[Input data]

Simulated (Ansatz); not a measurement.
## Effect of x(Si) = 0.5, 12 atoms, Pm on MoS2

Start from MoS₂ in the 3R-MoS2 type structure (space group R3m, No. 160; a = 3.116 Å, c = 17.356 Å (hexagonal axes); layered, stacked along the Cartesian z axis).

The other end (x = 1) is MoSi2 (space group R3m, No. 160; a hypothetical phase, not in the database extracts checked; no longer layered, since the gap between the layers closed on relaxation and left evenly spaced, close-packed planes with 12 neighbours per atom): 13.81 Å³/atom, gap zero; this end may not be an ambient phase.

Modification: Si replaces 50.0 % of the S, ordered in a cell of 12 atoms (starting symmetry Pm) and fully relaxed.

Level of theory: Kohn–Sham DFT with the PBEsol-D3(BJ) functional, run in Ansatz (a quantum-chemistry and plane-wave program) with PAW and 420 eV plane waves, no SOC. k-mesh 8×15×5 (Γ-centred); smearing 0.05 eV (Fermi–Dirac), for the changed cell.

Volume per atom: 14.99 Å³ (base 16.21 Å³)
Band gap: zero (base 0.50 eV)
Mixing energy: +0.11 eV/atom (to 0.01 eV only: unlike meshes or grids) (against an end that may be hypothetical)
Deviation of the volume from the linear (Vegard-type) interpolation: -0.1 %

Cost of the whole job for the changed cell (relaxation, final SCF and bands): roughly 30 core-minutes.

[/Input data]

Assignment
The required output is the exact run of lines from the beginning of the records to the line with "The other end", that line included.

Answer area
Simulated (Ansatz); not a measurement.
## Effect of x(Si) = 0.5, 12 atoms, Pm on MoS2

Start from MoS₂ in the 3R-MoS2 type structure (space group R3m, No. 160; a = 3.116 Å, c = 17.356 Å (hexagonal axes); layered, stacked along the Cartesian z axis).

The other end (x = 1) is MoSi2 (space group R3m, No. 160; a hypothetical phase, not in the database extracts checked; no longer layered, since the gap between the layers closed on relaxation and left evenly spaced, close-packed planes with 12 neighbours per atom): 13.81 Å³/atom, gap zero; this end may not be an ambient phase.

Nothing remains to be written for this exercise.